* **REQUIRED ACTION**:
Starting with the first line below, reproduce each line exactly until you have included the one bearing "All numbers below".

+===+

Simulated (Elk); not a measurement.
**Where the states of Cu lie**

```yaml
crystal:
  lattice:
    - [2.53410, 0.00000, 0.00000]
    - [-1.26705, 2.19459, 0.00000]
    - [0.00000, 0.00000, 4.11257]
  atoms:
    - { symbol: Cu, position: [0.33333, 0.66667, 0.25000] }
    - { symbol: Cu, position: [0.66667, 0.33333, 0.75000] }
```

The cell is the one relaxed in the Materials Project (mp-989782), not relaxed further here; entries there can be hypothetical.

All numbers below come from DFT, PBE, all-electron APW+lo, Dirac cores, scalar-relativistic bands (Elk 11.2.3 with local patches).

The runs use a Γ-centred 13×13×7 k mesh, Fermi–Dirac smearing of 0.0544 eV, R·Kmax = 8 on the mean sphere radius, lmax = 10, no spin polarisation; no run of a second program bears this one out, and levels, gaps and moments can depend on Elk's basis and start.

+===+

* **ANSWER BOX**:
Simulated (Elk); not a measurement.
**Where the states of Cu lie**

```yaml
crystal:
  lattice:
    - [2.53410, 0.00000, 0.00000]
    - [-1.26705, 2.19459, 0.00000]
    - [0.00000, 0.00000, 4.11257]
  atoms:
    - { symbol: Cu, position: [0.33333, 0.66667, 0.25000] }
    - { symbol: Cu, position: [0.66667, 0.33333, 0.75000] }
```

The cell is the one relaxed in the Materials Project (mp-989782), not relaxed further here; entries there can be hypothetical.

All numbers below come from DFT, PBE, all-electron APW+lo, Dirac cores, scalar-relativistic bands (Elk 11.2.3 with local patches).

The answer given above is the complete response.